▶ _Activity_:
Find the line in the entries below that contains "In eV from the". Repeat it exactly, and every line after it through the line that contains "Space group R3m.".

Provided material Start Marker

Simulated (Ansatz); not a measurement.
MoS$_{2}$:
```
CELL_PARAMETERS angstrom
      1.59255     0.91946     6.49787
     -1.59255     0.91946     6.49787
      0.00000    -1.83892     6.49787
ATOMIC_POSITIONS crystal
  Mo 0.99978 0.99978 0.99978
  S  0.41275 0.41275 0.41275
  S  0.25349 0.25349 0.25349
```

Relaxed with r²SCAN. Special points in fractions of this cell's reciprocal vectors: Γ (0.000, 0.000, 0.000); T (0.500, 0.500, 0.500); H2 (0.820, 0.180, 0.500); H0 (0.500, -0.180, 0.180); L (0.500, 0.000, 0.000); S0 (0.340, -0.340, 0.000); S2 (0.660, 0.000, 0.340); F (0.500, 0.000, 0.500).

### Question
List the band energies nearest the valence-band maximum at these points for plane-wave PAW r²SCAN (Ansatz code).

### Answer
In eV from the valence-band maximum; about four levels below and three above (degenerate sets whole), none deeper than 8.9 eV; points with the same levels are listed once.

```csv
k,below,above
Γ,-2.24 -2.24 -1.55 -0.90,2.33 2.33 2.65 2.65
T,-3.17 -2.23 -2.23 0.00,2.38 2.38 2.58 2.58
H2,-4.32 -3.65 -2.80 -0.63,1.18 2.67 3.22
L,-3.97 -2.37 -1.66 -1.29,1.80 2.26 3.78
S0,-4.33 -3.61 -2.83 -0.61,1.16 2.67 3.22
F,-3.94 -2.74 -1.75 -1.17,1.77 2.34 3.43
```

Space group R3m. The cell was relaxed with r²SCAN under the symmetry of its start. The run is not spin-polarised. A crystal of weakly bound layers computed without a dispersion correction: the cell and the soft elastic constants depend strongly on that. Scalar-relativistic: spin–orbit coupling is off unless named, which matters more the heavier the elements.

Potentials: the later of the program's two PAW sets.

Provided material End Marker

▶ _Response box_:
In eV from the valence-band maximum; about four levels below and three above (degenerate sets whole), none deeper than 8.9 eV; points with the same levels are listed once.

```csv
k,below,above
Γ,-2.24 -2.24 -1.55 -0.90,2.33 2.33 2.65 2.65
T,-3.17 -2.23 -2.23 0.00,2.38 2.38 2.58 2.58
H2,-4.32 -3.65 -2.80 -0.63,1.18 2.67 3.22
L,-3.97 -2.37 -1.66 -1.29,1.80 2.26 3.78
S0,-4.33 -3.61 -2.83 -0.61,1.16 2.67 3.22
F,-3.94 -2.74 -1.75 -1.17,1.77 2.34 3.43
```

Space group R3m. The cell was relaxed with r²SCAN under the symmetry of its start. The run is not spin-polarised. A crystal of weakly bound layers computed without a dispersion correction: the cell and the soft elastic constants depend strongly on that. Scalar-relativistic: spin–orbit coupling is off unless named, which matters more the heavier the elements.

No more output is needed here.